[[ EXERCISE DATA, beginning ]]

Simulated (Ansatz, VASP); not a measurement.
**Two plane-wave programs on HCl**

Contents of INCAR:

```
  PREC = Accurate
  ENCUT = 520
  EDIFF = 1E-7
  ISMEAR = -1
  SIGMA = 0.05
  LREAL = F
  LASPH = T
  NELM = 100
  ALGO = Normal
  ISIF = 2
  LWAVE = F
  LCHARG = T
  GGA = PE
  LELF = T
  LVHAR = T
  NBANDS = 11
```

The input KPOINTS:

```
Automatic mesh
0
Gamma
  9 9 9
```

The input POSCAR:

[[ EXERCISE DATA, end ]]

**WORK ITEM:** I'd like the entries above reproduced in full, exactly as they stand.

**EXERCISE RESPONSE:**
Simulated (Ansatz, VASP); not a measurement.
**Two plane-wave programs on HCl**

Contents of INCAR:

```
  PREC = Accurate
  ENCUT = 520
  EDIFF = 1E-7
  ISMEAR = -1
  SIGMA = 0.05
  LREAL = F
  LASPH = T
  NELM = 100
  ALGO = Normal
  ISIF = 2
  LWAVE = F
  LCHARG = T
  GGA = PE
  LELF = T
  LVHAR = T
  NBANDS = 11
```

The input KPOINTS:

```
Automatic mesh
0
Gamma
  9 9 9
```

The input POSCAR:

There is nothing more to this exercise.